** Opening Provided data block **

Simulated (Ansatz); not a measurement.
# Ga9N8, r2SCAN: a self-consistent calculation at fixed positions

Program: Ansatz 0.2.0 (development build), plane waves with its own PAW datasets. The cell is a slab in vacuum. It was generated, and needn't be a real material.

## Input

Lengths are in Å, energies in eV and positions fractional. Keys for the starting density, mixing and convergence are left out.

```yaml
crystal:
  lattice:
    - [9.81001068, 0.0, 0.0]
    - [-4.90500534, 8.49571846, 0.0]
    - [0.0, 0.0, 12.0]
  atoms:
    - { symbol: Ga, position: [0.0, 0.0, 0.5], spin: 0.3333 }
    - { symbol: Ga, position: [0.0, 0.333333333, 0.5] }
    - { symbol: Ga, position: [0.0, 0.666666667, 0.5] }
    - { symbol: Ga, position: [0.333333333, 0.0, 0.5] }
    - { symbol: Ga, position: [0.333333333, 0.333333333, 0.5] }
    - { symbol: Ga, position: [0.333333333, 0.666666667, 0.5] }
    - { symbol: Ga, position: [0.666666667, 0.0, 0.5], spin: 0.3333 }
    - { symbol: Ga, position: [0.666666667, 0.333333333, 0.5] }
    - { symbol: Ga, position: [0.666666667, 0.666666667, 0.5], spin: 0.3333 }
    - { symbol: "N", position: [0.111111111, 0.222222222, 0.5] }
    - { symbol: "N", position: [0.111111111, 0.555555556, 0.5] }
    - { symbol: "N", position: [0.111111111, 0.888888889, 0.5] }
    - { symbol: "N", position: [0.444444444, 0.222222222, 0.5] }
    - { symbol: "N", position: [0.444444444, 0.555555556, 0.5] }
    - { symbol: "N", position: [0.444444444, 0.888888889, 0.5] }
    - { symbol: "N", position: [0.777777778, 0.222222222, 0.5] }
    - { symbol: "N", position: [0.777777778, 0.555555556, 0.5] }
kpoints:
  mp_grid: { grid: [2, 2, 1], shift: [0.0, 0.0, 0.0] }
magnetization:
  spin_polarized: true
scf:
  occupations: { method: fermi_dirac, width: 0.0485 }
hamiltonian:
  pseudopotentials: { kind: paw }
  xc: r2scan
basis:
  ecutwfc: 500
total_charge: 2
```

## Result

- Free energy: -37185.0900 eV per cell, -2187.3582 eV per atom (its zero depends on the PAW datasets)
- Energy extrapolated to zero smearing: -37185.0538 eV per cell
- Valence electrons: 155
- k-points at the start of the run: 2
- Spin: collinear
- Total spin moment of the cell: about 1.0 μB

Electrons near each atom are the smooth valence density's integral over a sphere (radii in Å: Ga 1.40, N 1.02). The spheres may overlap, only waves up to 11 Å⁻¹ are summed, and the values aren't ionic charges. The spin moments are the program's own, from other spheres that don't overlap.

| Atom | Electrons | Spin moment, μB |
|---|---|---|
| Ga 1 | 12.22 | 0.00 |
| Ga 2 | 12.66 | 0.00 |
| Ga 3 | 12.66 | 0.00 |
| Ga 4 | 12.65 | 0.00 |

** Closing Provided data block **

Work task:
Word for word, please print every line from the beginning of the records to the line bearing "- Total spin moment of the cell: about 1.0 μB", counting both ends and stopping there.

Exercise result:
Simulated (Ansatz); not a measurement.
# Ga9N8, r2SCAN: a self-consistent calculation at fixed positions

Program: Ansatz 0.2.0 (development build), plane waves with its own PAW datasets. The cell is a slab in vacuum. It was generated, and needn't be a real material.

## Input

Lengths are in Å, energies in eV and positions fractional. Keys for the starting density, mixing and convergence are left out.

```yaml
crystal:
  lattice:
    - [9.81001068, 0.0, 0.0]
    - [-4.90500534, 8.49571846, 0.0]
    - [0.0, 0.0, 12.0]
  atoms:
    - { symbol: Ga, position: [0.0, 0.0, 0.5], spin: 0.3333 }
    - { symbol: Ga, position: [0.0, 0.333333333, 0.5] }
    - { symbol: Ga, position: [0.0, 0.666666667, 0.5] }
    - { symbol: Ga, position: [0.333333333, 0.0, 0.5] }
    - { symbol: Ga, position: [0.333333333, 0.333333333, 0.5] }
    - { symbol: Ga, position: [0.333333333, 0.666666667, 0.5] }
    - { symbol: Ga, position: [0.666666667, 0.0, 0.5], spin: 0.3333 }
    - { symbol: Ga, position: [0.666666667, 0.333333333, 0.5] }
    - { symbol: Ga, position: [0.666666667, 0.666666667, 0.5], spin: 0.3333 }
    - { symbol: "N", position: [0.111111111, 0.222222222, 0.5] }
    - { symbol: "N", position: [0.111111111, 0.555555556, 0.5] }
    - { symbol: "N", position: [0.111111111, 0.888888889, 0.5] }
    - { symbol: "N", position: [0.444444444, 0.222222222, 0.5] }
    - { symbol: "N", position: [0.444444444, 0.555555556, 0.5] }
    - { symbol: "N", position: [0.444444444, 0.888888889, 0.5] }
    - { symbol: "N", position: [0.777777778, 0.222222222, 0.5] }
    - { symbol: "N", position: [0.777777778, 0.555555556, 0.5] }
kpoints:
  mp_grid: { grid: [2, 2, 1], shift: [0.0, 0.0, 0.0] }
magnetization:
  spin_polarized: true
scf:
  occupations: { method: fermi_dirac, width: 0.0485 }
hamiltonian:
  pseudopotentials: { kind: paw }
  xc: r2scan
basis:
  ecutwfc: 500
total_charge: 2
```

## Result

- Free energy: -37185.0900 eV per cell, -2187.3582 eV per atom (its zero depends on the PAW datasets)
- Energy extrapolated to zero smearing: -37185.0538 eV per cell
- Valence electrons: 155
- k-points at the start of the run: 2
- Spin: collinear
- Total spin moment of the cell: about 1.0 μB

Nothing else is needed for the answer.